▶ _EXERCISE_: Retype the listing without any alteration.

▶ _DATA FOR ANALYSIS_:
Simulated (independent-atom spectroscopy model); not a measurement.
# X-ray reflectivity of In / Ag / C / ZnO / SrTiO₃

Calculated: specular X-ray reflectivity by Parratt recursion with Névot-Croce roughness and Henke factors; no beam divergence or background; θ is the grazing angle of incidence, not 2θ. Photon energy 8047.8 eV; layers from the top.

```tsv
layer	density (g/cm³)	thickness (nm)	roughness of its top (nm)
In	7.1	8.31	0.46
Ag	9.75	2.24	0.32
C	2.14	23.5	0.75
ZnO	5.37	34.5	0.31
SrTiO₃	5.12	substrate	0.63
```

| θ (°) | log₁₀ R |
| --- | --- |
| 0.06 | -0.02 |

▶ _WRITTEN REPLY_:
Simulated (independent-atom spectroscopy model); not a measurement.
# X-ray reflectivity of In / Ag / C / ZnO / SrTiO₃

Calculated: specular X-ray reflectivity by Parratt recursion with Névot-Croce roughness and Henke factors; no beam divergence or background; θ is the grazing angle of incidence, not 2θ. Photon energy 8047.8 eV; layers from the top.

```tsv
layer	density (g/cm³)	thickness (nm)	roughness of its top (nm)
In	7.1	8.31	0.46
Ag	9.75	2.24	0.32
C	2.14	23.5	0.75
ZnO	5.37	34.5	0.31
SrTiO₃	5.12	substrate	0.63
```

| θ (°) | log₁₀ R |
| --- | --- |
| 0.06 | -0.02 |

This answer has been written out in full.